**ACTIVITY**.
Copy all of the material below, line for line.

**ENTRIES SUPPLIED**.
________________________
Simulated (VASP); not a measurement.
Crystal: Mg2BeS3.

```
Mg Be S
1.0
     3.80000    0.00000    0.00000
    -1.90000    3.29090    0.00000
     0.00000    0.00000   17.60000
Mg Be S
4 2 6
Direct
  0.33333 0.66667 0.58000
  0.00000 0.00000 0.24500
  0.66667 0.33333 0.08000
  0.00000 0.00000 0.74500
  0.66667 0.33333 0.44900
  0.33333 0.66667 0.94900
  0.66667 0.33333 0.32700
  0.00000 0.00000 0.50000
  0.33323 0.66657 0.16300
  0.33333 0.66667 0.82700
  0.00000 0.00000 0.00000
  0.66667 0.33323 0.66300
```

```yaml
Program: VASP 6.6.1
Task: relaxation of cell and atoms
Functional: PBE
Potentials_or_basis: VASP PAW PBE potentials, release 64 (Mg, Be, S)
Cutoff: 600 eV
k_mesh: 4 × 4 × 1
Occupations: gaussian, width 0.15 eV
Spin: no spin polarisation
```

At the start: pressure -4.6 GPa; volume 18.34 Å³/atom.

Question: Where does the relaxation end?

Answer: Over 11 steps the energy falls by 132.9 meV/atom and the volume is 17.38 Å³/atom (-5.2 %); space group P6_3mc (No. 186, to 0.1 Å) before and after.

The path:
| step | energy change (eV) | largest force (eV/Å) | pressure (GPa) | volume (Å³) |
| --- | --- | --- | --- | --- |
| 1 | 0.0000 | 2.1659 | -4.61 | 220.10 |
________________________

**WRITTEN ANSWER**.
Simulated (VASP); not a measurement.
Crystal: Mg2BeS3.

```
Mg Be S
1.0
     3.80000    0.00000    0.00000
    -1.90000    3.29090    0.00000
     0.00000    0.00000   17.60000
Mg Be S
4 2 6
Direct
  0.33333 0.66667 0.58000
  0.00000 0.00000 0.24500
  0.66667 0.33333 0.08000
  0.00000 0.00000 0.74500
  0.66667 0.33333 0.44900
  0.33333 0.66667 0.94900
  0.66667 0.33333 0.32700
  0.00000 0.00000 0.50000
  0.33323 0.66657 0.16300
  0.33333 0.66667 0.82700
  0.00000 0.00000 0.00000
  0.66667 0.33323 0.66300
```

```yaml
Program: VASP 6.6.1
Task: relaxation of cell and atoms
Functional: PBE
Potentials_or_basis: VASP PAW PBE potentials, release 64 (Mg, Be, S)
Cutoff: 600 eV
k_mesh: 4 × 4 × 1
Occupations: gaussian, width 0.15 eV
Spin: no spin polarisation
```

At the start: pressure -4.6 GPa; volume 18.34 Å³/atom.

Question: Where does the relaxation end?

Answer: Over 11 steps the energy falls by 132.9 meV/atom and the volume is 17.38 Å³/atom (-5.2 %); space group P6_3mc (No. 186, to 0.1 Å) before and after.

The path:
| step | energy change (eV) | largest force (eV/Å) | pressure (GPa) | volume (Å³) |
| --- | --- | --- | --- | --- |
| 1 | 0.0000 | 2.1659 | -4.61 | 220.10 |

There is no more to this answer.